▸ **Work item**
Below is a block of records; repeat each one exactly.

▸ **Extracted entries**
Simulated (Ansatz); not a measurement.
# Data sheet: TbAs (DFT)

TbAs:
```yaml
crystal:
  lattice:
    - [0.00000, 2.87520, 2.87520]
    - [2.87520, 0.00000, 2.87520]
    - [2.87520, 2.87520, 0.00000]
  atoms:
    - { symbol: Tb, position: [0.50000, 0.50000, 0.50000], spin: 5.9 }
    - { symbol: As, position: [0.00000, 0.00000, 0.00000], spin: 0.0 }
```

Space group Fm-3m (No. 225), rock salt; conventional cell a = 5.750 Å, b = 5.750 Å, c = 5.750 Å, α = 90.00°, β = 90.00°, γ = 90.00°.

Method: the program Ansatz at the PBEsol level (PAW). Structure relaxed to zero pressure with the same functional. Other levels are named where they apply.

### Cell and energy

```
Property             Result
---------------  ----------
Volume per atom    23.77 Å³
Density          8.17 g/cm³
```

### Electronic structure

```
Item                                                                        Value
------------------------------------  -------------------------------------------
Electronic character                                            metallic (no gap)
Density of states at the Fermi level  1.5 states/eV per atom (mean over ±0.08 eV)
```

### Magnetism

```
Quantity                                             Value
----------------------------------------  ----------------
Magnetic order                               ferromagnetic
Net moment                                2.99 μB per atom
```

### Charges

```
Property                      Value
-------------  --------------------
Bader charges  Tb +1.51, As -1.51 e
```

▸ **Task response**
Simulated (Ansatz); not a measurement.
# Data sheet: TbAs (DFT)

TbAs:
```yaml
crystal:
  lattice:
    - [0.00000, 2.87520, 2.87520]
    - [2.87520, 0.00000, 2.87520]
    - [2.87520, 2.87520, 0.00000]
  atoms:
    - { symbol: Tb, position: [0.50000, 0.50000, 0.50000], spin: 5.9 }
    - { symbol: As, position: [0.00000, 0.00000, 0.00000], spin: 0.0 }
```

Space group Fm-3m (No. 225), rock salt; conventional cell a = 5.750 Å, b = 5.750 Å, c = 5.750 Å, α = 90.00°, β = 90.00°, γ = 90.00°.

Method: the program Ansatz at the PBEsol level (PAW). Structure relaxed to zero pressure with the same functional. Other levels are named where they apply.

### Cell and energy

```
Property             Result
---------------  ----------
Volume per atom    23.77 Å³
Density          8.17 g/cm³
```

### Electronic structure

```
Item                                                                        Value
------------------------------------  -------------------------------------------
Electronic character                                            metallic (no gap)
Density of states at the Fermi level  1.5 states/eV per atom (mean over ±0.08 eV)
```

### Magnetism

```
Quantity                                             Value
----------------------------------------  ----------------
Magnetic order                               ferromagnetic
Net moment                                2.99 μB per atom
```

### Charges

```
Property                      Value
-------------  --------------------
Bader charges  Tb +1.51, As -1.51 e
```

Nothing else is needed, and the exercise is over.